* [EXTRACTED ENTRIES]
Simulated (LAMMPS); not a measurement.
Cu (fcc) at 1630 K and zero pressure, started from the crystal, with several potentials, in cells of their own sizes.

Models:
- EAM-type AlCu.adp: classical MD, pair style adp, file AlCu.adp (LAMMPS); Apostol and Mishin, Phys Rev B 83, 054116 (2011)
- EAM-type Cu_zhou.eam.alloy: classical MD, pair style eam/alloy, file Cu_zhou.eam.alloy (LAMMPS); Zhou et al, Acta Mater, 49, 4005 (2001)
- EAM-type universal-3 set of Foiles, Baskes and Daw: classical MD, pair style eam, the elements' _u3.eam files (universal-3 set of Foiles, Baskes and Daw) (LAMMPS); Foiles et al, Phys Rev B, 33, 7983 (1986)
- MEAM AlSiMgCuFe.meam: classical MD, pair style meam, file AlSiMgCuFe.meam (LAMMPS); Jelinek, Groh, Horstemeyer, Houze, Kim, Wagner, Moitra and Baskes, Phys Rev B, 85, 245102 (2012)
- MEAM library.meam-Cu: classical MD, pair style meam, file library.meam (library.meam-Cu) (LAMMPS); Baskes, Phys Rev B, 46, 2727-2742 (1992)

* [WORK ITEM] Give back every record exactly.

* [EXERCISE RESPONSE]
Simulated (LAMMPS); not a measurement.
Cu (fcc) at 1630 K and zero pressure, started from the crystal, with several potentials, in cells of their own sizes.

Models:
- EAM-type AlCu.adp: classical MD, pair style adp, file AlCu.adp (LAMMPS); Apostol and Mishin, Phys Rev B 83, 054116 (2011)
- EAM-type Cu_zhou.eam.alloy: classical MD, pair style eam/alloy, file Cu_zhou.eam.alloy (LAMMPS); Zhou et al, Acta Mater, 49, 4005 (2001)
- EAM-type universal-3 set of Foiles, Baskes and Daw: classical MD, pair style eam, the elements' _u3.eam files (universal-3 set of Foiles, Baskes and Daw) (LAMMPS); Foiles et al, Phys Rev B, 33, 7983 (1986)
- MEAM AlSiMgCuFe.meam: classical MD, pair style meam, file AlSiMgCuFe.meam (LAMMPS); Jelinek, Groh, Horstemeyer, Houze, Kim, Wagner, Moitra and Baskes, Phys Rev B, 85, 245102 (2012)
- MEAM library.meam-Cu: classical MD, pair style meam, file library.meam (library.meam-Cu) (LAMMPS); Baskes, Phys Rev B, 46, 2727-2742 (1992)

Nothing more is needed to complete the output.